*** Block opens ***

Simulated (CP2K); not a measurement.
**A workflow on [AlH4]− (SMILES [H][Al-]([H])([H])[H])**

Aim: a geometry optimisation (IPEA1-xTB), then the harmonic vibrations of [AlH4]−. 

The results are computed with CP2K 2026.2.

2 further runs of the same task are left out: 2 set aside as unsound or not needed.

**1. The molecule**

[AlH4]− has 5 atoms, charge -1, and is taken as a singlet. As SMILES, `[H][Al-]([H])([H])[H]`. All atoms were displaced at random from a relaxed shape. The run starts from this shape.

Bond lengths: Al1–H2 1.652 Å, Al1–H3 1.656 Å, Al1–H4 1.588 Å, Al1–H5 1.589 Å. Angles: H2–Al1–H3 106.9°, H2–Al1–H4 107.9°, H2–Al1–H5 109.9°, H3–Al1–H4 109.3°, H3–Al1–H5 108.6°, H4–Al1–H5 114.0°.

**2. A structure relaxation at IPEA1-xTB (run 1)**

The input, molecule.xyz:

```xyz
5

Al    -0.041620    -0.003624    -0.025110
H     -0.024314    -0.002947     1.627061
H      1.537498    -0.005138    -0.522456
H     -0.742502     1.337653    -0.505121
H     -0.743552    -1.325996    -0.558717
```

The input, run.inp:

*** Block closes ***

WORK TASK -
Print out all the entries precisely as written.

YOUR RESPONSE -
Simulated (CP2K); not a measurement.
**A workflow on [AlH4]− (SMILES [H][Al-]([H])([H])[H])**

Aim: a geometry optimisation (IPEA1-xTB), then the harmonic vibrations of [AlH4]−. 

The results are computed with CP2K 2026.2.

2 further runs of the same task are left out: 2 set aside as unsound or not needed.

**1. The molecule**

[AlH4]− has 5 atoms, charge -1, and is taken as a singlet. As SMILES, `[H][Al-]([H])([H])[H]`. All atoms were displaced at random from a relaxed shape. The run starts from this shape.

Bond lengths: Al1–H2 1.652 Å, Al1–H3 1.656 Å, Al1–H4 1.588 Å, Al1–H5 1.589 Å. Angles: H2–Al1–H3 106.9°, H2–Al1–H4 107.9°, H2–Al1–H5 109.9°, H3–Al1–H4 109.3°, H3–Al1–H5 108.6°, H4–Al1–H5 114.0°.

**2. A structure relaxation at IPEA1-xTB (run 1)**

The input, molecule.xyz:

```xyz
5

Al    -0.041620    -0.003624    -0.025110
H     -0.024314    -0.002947     1.627061
H      1.537498    -0.005138    -0.522456
H     -0.742502     1.337653    -0.505121
H     -0.743552    -1.325996    -0.558717
```

The input, run.inp:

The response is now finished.